REQUIRED ACTION
From the top of the records below, return each line exactly, ending with the line that contains "The run: GW".

ENTRIES SHOWN

════════════════

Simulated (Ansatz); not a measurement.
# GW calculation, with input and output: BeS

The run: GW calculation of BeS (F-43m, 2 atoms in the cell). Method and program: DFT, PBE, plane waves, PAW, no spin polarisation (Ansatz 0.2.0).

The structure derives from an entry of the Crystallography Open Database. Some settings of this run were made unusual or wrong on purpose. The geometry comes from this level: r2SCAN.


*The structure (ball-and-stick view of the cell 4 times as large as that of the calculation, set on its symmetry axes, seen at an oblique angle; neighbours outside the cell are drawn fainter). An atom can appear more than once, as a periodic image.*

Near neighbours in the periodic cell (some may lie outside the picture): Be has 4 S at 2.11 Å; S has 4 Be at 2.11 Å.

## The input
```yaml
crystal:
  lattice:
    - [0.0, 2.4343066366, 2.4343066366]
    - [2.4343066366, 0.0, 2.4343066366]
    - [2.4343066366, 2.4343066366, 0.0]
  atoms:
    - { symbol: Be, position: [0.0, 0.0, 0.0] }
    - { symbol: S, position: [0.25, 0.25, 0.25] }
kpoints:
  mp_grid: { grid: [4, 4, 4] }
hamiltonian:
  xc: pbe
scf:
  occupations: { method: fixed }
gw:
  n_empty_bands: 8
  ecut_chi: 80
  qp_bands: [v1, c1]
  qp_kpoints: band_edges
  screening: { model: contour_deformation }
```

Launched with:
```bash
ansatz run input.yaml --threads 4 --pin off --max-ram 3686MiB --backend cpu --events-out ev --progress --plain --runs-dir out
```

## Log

════════════════

TASK RESULT
Simulated (Ansatz); not a measurement.
# GW calculation, with input and output: BeS

The run: GW calculation of BeS (F-43m, 2 atoms in the cell). Method and program: DFT, PBE, plane waves, PAW, no spin polarisation (Ansatz 0.2.0).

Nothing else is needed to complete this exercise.